§ Exercise: Using the entries below, output each line exactly from the first through the one that contains "Solution. D (+0".

____ Provided information
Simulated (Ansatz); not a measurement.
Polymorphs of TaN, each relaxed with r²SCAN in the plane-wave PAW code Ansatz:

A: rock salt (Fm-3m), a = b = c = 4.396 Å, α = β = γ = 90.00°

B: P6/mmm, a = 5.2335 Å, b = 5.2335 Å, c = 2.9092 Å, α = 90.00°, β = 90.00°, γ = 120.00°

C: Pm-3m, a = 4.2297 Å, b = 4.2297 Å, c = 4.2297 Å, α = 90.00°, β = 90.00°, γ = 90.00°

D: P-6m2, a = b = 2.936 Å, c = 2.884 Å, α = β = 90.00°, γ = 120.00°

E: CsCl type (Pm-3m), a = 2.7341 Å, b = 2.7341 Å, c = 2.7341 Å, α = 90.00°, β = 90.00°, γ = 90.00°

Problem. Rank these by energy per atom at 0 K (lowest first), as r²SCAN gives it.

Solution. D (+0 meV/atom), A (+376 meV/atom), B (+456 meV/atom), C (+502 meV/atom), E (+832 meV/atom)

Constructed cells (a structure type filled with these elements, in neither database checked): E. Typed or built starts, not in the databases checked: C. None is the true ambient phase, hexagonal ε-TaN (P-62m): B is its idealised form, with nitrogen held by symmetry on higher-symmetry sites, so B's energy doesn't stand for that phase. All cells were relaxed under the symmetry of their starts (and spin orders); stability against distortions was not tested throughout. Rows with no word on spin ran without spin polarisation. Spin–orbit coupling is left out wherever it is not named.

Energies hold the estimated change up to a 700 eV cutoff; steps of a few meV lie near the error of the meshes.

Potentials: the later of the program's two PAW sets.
________

§ Reply:
Simulated (Ansatz); not a measurement.
Polymorphs of TaN, each relaxed with r²SCAN in the plane-wave PAW code Ansatz:

A: rock salt (Fm-3m), a = b = c = 4.396 Å, α = β = γ = 90.00°

B: P6/mmm, a = 5.2335 Å, b = 5.2335 Å, c = 2.9092 Å, α = 90.00°, β = 90.00°, γ = 120.00°

C: Pm-3m, a = 4.2297 Å, b = 4.2297 Å, c = 4.2297 Å, α = 90.00°, β = 90.00°, γ = 90.00°

D: P-6m2, a = b = 2.936 Å, c = 2.884 Å, α = β = 90.00°, γ = 120.00°

E: CsCl type (Pm-3m), a = 2.7341 Å, b = 2.7341 Å, c = 2.7341 Å, α = 90.00°, β = 90.00°, γ = 90.00°

Problem. Rank these by energy per atom at 0 K (lowest first), as r²SCAN gives it.

Solution. D (+0 meV/atom), A (+376 meV/atom), B (+456 meV/atom), C (+502 meV/atom), E (+832 meV/atom)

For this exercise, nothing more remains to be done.